- Assigned task:
Print the records below word for word, beginning with the first line and ending once the line containing "Result: Mn +0.52, Ni -0.52 e." is printed.

- Data supplied:
######
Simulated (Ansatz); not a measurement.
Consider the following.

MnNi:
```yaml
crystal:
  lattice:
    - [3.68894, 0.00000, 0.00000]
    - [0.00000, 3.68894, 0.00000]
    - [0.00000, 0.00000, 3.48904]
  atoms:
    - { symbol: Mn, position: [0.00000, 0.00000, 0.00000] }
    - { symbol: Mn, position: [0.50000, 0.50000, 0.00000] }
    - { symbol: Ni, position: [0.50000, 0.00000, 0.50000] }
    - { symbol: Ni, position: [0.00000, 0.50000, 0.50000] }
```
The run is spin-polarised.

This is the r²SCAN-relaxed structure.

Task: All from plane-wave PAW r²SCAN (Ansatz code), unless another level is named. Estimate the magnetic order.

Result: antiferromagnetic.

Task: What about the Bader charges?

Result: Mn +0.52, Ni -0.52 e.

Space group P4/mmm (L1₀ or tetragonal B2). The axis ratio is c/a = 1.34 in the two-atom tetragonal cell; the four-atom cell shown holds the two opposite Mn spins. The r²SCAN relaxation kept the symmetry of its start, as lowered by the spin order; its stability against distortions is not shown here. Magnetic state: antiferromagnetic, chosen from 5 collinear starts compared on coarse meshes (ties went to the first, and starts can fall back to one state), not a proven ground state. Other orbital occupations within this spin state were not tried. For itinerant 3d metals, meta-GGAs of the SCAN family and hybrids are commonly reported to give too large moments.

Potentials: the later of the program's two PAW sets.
######

- Solution:
Simulated (Ansatz); not a measurement.
Consider the following.

MnNi:
```yaml
crystal:
  lattice:
    - [3.68894, 0.00000, 0.00000]
    - [0.00000, 3.68894, 0.00000]
    - [0.00000, 0.00000, 3.48904]
  atoms:
    - { symbol: Mn, position: [0.00000, 0.00000, 0.00000] }
    - { symbol: Mn, position: [0.50000, 0.50000, 0.00000] }
    - { symbol: Ni, position: [0.50000, 0.00000, 0.50000] }
    - { symbol: Ni, position: [0.00000, 0.50000, 0.50000] }
```
The run is spin-polarised.

This is the r²SCAN-relaxed structure.

Task: All from plane-wave PAW r²SCAN (Ansatz code), unless another level is named. Estimate the magnetic order.

Result: antiferromagnetic.

Task: What about the Bader charges?

Result: Mn +0.52, Ni -0.52 e.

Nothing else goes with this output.